◆ **Source material**:
====

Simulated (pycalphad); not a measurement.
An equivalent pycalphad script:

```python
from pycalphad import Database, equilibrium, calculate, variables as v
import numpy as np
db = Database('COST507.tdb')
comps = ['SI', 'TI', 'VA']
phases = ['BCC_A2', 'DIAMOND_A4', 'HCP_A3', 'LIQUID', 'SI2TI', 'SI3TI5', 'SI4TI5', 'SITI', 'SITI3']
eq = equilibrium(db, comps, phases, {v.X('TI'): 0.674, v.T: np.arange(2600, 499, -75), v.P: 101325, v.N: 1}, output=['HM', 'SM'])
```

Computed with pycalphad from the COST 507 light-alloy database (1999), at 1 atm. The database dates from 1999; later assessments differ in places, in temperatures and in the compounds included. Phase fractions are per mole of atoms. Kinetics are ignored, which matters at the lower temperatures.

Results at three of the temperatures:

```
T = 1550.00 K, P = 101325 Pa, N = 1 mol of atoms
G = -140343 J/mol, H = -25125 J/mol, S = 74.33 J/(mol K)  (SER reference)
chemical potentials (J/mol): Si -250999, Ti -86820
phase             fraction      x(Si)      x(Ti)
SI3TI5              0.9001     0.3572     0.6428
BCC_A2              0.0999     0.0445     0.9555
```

====

◆ **Brief**: Nothing in the entries should be left out; please reproduce them all exactly.

◆ **Exercise result**:
Simulated (pycalphad); not a measurement.
An equivalent pycalphad script:

```python
from pycalphad import Database, equilibrium, calculate, variables as v
import numpy as np
db = Database('COST507.tdb')
comps = ['SI', 'TI', 'VA']
phases = ['BCC_A2', 'DIAMOND_A4', 'HCP_A3', 'LIQUID', 'SI2TI', 'SI3TI5', 'SI4TI5', 'SITI', 'SITI3']
eq = equilibrium(db, comps, phases, {v.X('TI'): 0.674, v.T: np.arange(2600, 499, -75), v.P: 101325, v.N: 1}, output=['HM', 'SM'])
```

Computed with pycalphad from the COST 507 light-alloy database (1999), at 1 atm. The database dates from 1999; later assessments differ in places, in temperatures and in the compounds included. Phase fractions are per mole of atoms. Kinetics are ignored, which matters at the lower temperatures.

Results at three of the temperatures:

```
T = 1550.00 K, P = 101325 Pa, N = 1 mol of atoms
G = -140343 J/mol, H = -25125 J/mol, S = 74.33 J/(mol K)  (SER reference)
chemical potentials (J/mol): Si -250999, Ti -86820
phase             fraction      x(Si)      x(Ti)
SI3TI5              0.9001     0.3572     0.6428
BCC_A2              0.0999     0.0445     0.9555
```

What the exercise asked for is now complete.